▼
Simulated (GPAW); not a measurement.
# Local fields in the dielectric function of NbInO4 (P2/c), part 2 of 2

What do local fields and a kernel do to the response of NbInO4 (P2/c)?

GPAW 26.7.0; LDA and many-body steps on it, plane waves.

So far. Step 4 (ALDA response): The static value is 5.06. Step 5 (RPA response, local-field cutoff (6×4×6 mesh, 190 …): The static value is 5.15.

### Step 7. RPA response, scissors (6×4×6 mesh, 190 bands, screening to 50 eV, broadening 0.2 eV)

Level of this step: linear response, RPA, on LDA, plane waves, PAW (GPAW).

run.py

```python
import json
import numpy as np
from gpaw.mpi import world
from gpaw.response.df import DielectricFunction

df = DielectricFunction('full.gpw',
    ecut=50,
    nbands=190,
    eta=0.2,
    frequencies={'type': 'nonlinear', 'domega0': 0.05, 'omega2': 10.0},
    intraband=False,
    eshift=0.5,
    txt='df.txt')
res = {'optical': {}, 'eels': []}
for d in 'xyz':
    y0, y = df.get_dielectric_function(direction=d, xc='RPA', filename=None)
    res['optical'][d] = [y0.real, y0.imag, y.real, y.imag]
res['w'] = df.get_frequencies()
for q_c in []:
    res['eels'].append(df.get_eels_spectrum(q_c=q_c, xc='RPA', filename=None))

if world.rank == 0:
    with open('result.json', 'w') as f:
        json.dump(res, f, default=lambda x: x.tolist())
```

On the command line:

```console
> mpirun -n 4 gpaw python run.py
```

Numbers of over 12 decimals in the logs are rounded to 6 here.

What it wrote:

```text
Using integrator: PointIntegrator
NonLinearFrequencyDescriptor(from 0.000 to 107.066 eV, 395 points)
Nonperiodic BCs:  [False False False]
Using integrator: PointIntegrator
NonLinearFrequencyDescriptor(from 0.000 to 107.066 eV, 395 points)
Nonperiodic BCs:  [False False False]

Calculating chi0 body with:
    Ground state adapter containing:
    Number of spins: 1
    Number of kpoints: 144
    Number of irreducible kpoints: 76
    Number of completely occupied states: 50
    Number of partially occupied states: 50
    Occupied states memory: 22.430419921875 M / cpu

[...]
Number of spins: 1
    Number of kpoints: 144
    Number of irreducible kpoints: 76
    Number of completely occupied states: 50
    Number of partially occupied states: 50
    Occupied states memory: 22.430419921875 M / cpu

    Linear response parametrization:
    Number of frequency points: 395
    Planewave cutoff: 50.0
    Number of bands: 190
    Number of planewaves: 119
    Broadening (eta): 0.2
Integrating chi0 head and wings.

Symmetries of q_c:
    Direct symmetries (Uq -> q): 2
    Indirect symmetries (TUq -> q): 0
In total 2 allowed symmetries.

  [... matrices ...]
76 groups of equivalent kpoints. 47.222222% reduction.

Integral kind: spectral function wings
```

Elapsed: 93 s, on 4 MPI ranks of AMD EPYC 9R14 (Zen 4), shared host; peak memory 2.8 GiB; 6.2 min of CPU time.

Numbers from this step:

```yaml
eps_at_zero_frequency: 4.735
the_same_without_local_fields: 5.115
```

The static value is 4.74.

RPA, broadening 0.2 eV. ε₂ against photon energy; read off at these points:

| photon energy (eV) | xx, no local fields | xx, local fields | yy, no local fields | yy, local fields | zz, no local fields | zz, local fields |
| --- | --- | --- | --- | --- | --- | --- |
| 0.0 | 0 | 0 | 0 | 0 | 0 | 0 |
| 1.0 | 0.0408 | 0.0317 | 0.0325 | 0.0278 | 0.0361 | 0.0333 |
▲

● **Work item**:
Reproduce exactly the first line of the listing and every line after it, through the one containing "GPAW 26.7.0; LDA". Nothing else belongs in the output.

● **Response box**:
Simulated (GPAW); not a measurement.
# Local fields in the dielectric function of NbInO4 (P2/c), part 2 of 2

What do local fields and a kernel do to the response of NbInO4 (P2/c)?

GPAW 26.7.0; LDA and many-body steps on it, plane waves.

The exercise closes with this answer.